WORK ORDER »
Exactly as written, restate the material below from its first line through the line containing "Plane-wave DFT in", and stop there.

DATASET RECORDS »
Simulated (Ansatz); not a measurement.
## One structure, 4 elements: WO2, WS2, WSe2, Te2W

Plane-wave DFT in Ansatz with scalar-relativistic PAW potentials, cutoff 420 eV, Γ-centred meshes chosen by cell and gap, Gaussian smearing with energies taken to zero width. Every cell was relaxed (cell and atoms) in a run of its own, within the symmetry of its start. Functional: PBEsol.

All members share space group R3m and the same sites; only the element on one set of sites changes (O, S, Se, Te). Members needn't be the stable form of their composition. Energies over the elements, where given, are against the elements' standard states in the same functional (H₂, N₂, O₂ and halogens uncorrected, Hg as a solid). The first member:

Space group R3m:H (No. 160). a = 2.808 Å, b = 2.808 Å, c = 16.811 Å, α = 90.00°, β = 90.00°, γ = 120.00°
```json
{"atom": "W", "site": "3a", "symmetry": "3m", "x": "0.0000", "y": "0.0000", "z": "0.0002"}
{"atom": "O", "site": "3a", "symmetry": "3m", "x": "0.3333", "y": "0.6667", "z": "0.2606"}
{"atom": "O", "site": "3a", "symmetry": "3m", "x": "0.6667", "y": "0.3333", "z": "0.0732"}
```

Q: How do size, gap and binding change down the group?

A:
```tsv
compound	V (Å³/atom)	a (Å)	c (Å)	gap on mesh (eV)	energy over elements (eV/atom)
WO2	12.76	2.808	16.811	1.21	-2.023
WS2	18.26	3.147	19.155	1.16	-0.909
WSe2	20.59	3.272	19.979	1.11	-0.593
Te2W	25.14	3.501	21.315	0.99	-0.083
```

TASK RESULT »
Simulated (Ansatz); not a measurement.
## One structure, 4 elements: WO2, WS2, WSe2, Te2W

Plane-wave DFT in Ansatz with scalar-relativistic PAW potentials, cutoff 420 eV, Γ-centred meshes chosen by cell and gap, Gaussian smearing with energies taken to zero width. Every cell was relaxed (cell and atoms) in a run of its own, within the symmetry of its start. Functional: PBEsol.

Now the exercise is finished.